> _Input data_:
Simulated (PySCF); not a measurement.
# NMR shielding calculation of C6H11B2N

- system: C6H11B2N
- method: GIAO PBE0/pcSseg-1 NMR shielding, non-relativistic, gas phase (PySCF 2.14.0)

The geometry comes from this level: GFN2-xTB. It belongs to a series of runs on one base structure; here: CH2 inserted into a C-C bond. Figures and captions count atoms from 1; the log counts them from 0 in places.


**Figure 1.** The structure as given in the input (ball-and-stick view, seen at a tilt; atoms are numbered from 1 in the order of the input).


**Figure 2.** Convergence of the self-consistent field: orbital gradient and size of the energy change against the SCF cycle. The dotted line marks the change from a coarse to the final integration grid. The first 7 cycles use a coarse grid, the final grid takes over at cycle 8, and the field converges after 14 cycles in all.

> _Work instruction_:
Would you write out all the records exactly as they read?

> _Task output_:
Simulated (PySCF); not a measurement.
# NMR shielding calculation of C6H11B2N

- system: C6H11B2N
- method: GIAO PBE0/pcSseg-1 NMR shielding, non-relativistic, gas phase (PySCF 2.14.0)

The geometry comes from this level: GFN2-xTB. It belongs to a series of runs on one base structure; here: CH2 inserted into a C-C bond. Figures and captions count atoms from 1; the log counts them from 0 in places.


**Figure 1.** The structure as given in the input (ball-and-stick view, seen at a tilt; atoms are numbered from 1 in the order of the input).


**Figure 2.** Convergence of the self-consistent field: orbital gradient and size of the energy change against the SCF cycle. The dotted line marks the change from a coarse to the final integration grid. The first 7 cycles use a coarse grid, the final grid takes over at cycle 8, and the field converges after 14 cycles in all.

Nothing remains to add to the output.